### Work item
The entries shown below are to be printed in full, unaltered.

= = = =

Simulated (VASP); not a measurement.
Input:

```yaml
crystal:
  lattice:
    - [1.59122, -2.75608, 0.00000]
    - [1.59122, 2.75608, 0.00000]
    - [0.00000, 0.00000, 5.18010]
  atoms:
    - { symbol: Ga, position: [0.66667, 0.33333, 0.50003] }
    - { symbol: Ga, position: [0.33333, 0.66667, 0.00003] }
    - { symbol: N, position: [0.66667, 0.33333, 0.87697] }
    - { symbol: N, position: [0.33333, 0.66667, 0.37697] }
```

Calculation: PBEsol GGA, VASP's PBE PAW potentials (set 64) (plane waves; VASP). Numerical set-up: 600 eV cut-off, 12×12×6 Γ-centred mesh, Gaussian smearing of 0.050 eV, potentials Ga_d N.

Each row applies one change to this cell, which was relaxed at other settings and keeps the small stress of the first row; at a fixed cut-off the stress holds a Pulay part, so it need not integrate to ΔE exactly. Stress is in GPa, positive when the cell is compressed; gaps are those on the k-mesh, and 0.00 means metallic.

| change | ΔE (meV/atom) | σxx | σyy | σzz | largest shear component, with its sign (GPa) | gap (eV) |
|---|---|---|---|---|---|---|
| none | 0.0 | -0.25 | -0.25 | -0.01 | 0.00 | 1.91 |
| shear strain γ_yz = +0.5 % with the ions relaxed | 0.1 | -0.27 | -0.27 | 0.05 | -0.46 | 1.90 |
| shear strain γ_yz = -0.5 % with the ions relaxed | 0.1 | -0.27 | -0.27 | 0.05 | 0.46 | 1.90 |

= = = =

### Written response
Simulated (VASP); not a measurement.
Input:

```yaml
crystal:
  lattice:
    - [1.59122, -2.75608, 0.00000]
    - [1.59122, 2.75608, 0.00000]
    - [0.00000, 0.00000, 5.18010]
  atoms:
    - { symbol: Ga, position: [0.66667, 0.33333, 0.50003] }
    - { symbol: Ga, position: [0.33333, 0.66667, 0.00003] }
    - { symbol: N, position: [0.66667, 0.33333, 0.87697] }
    - { symbol: N, position: [0.33333, 0.66667, 0.37697] }
```

Calculation: PBEsol GGA, VASP's PBE PAW potentials (set 64) (plane waves; VASP). Numerical set-up: 600 eV cut-off, 12×12×6 Γ-centred mesh, Gaussian smearing of 0.050 eV, potentials Ga_d N.

Each row applies one change to this cell, which was relaxed at other settings and keeps the small stress of the first row; at a fixed cut-off the stress holds a Pulay part, so it need not integrate to ΔE exactly. Stress is in GPa, positive when the cell is compressed; gaps are those on the k-mesh, and 0.00 means metallic.

| change | ΔE (meV/atom) | σxx | σyy | σzz | largest shear component, with its sign (GPa) | gap (eV) |
|---|---|---|---|---|---|---|
| none | 0.0 | -0.25 | -0.25 | -0.01 | 0.00 | 1.91 |
| shear strain γ_yz = +0.5 % with the ions relaxed | 0.1 | -0.27 | -0.27 | 0.05 | -0.46 | 1.90 |
| shear strain γ_yz = -0.5 % with the ions relaxed | 0.1 | -0.27 | -0.27 | 0.05 | 0.46 | 1.90 |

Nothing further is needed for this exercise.